□ □ □ □ □

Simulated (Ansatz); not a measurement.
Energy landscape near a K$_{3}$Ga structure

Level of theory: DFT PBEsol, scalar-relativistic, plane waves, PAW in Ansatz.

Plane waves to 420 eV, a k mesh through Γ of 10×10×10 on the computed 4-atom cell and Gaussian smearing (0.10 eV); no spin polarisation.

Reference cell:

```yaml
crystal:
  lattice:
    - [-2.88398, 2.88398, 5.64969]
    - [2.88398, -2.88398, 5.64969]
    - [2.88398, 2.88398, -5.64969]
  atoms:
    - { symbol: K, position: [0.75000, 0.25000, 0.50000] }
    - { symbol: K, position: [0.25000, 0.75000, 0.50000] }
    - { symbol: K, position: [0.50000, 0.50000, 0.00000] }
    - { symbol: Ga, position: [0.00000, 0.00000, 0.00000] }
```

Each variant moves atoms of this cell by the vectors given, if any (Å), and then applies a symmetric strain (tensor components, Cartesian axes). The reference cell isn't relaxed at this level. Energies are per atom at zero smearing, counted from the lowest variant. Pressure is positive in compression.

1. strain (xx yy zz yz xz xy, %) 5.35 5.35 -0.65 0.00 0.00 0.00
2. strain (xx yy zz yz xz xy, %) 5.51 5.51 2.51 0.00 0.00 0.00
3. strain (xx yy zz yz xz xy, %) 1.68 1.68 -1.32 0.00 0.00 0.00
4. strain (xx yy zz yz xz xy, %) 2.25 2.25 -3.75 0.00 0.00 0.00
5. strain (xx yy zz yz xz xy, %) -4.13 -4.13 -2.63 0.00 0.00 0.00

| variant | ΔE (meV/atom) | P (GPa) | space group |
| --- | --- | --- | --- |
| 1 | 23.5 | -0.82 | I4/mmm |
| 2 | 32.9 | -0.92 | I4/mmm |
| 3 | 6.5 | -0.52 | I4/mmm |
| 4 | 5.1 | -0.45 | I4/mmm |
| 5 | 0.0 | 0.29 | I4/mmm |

□ □ □ □ □

Work order:
Restate exactly the records above from their first line through the line that holds "3. strain (xx", please, including both and leaving out all others.

Task solution:
Simulated (Ansatz); not a measurement.
Energy landscape near a K$_{3}$Ga structure

Level of theory: DFT PBEsol, scalar-relativistic, plane waves, PAW in Ansatz.

Plane waves to 420 eV, a k mesh through Γ of 10×10×10 on the computed 4-atom cell and Gaussian smearing (0.10 eV); no spin polarisation.

Reference cell:

```yaml
crystal:
  lattice:
    - [-2.88398, 2.88398, 5.64969]
    - [2.88398, -2.88398, 5.64969]
    - [2.88398, 2.88398, -5.64969]
  atoms:
    - { symbol: K, position: [0.75000, 0.25000, 0.50000] }
    - { symbol: K, position: [0.25000, 0.75000, 0.50000] }
    - { symbol: K, position: [0.50000, 0.50000, 0.00000] }
    - { symbol: Ga, position: [0.00000, 0.00000, 0.00000] }
```

Each variant moves atoms of this cell by the vectors given, if any (Å), and then applies a symmetric strain (tensor components, Cartesian axes). The reference cell isn't relaxed at this level. Energies are per atom at zero smearing, counted from the lowest variant. Pressure is positive in compression.

1. strain (xx yy zz yz xz xy, %) 5.35 5.35 -0.65 0.00 0.00 0.00
2. strain (xx yy zz yz xz xy, %) 5.51 5.51 2.51 0.00 0.00 0.00
3. strain (xx yy zz yz xz xy, %) 1.68 1.68 -1.32 0.00 0.00 0.00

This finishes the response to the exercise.